■ ■ ■ ■ ■ ■ ■
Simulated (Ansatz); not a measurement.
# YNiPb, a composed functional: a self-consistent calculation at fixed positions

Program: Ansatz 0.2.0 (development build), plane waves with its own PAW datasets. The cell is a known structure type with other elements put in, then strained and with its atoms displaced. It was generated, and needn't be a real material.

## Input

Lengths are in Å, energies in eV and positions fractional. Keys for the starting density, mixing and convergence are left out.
■ ■ ■ ■ ■ ■ ■

## Exercise
The complete listing, from first line to last, should be copied verbatim.

## Task output
Simulated (Ansatz); not a measurement.
# YNiPb, a composed functional: a self-consistent calculation at fixed positions

Program: Ansatz 0.2.0 (development build), plane waves with its own PAW datasets. The cell is a known structure type with other elements put in, then strained and with its atoms displaced. It was generated, and needn't be a real material.

## Input

Lengths are in Å, energies in eV and positions fractional. Keys for the starting density, mixing and convergence are left out.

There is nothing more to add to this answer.